** Opening LISTED ENTRIES block **

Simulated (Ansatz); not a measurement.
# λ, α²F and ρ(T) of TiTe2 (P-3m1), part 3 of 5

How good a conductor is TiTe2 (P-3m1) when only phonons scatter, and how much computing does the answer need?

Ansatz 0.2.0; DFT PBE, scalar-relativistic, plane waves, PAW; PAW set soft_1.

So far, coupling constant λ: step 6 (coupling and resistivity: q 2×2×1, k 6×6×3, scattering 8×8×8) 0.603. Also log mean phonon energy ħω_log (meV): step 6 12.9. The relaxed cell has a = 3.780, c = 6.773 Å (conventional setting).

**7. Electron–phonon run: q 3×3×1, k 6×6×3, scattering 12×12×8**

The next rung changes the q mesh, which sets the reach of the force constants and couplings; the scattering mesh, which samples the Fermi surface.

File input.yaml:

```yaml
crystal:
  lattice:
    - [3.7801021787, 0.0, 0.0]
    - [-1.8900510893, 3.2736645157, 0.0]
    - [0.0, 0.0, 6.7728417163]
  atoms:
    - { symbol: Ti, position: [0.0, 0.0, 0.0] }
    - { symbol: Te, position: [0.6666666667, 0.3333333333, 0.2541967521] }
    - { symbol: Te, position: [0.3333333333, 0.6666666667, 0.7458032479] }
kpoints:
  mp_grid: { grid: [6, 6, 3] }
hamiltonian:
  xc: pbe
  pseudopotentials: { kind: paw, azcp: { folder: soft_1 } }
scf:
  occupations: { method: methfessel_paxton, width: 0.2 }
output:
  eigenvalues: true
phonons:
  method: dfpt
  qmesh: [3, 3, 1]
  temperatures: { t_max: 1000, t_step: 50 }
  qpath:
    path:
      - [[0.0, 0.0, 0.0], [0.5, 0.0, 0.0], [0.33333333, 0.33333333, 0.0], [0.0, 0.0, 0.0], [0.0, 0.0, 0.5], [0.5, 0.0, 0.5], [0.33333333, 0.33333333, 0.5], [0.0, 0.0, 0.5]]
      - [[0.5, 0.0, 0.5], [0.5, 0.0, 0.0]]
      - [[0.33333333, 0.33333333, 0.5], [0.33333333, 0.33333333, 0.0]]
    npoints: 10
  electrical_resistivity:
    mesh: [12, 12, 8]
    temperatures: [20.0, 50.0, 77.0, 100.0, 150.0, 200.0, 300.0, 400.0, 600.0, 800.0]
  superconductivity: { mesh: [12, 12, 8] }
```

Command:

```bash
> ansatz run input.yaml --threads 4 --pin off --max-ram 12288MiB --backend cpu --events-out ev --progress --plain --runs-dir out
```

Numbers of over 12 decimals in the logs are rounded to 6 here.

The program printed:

** Closing LISTED ENTRIES block **

REQUIRED ACTION
The answer must consist solely of the lines from the first line of the data to the line holding "6×6×3, scattering 12×12×8**", each given again exactly.

EXERCISE RESPONSE
Simulated (Ansatz); not a measurement.
# λ, α²F and ρ(T) of TiTe2 (P-3m1), part 3 of 5

How good a conductor is TiTe2 (P-3m1) when only phonons scatter, and how much computing does the answer need?

Ansatz 0.2.0; DFT PBE, scalar-relativistic, plane waves, PAW; PAW set soft_1.

So far, coupling constant λ: step 6 (coupling and resistivity: q 2×2×1, k 6×6×3, scattering 8×8×8) 0.603. Also log mean phonon energy ħω_log (meV): step 6 12.9. The relaxed cell has a = 3.780, c = 6.773 Å (conventional setting).

**7. Electron–phonon run: q 3×3×1, k 6×6×3, scattering 12×12×8**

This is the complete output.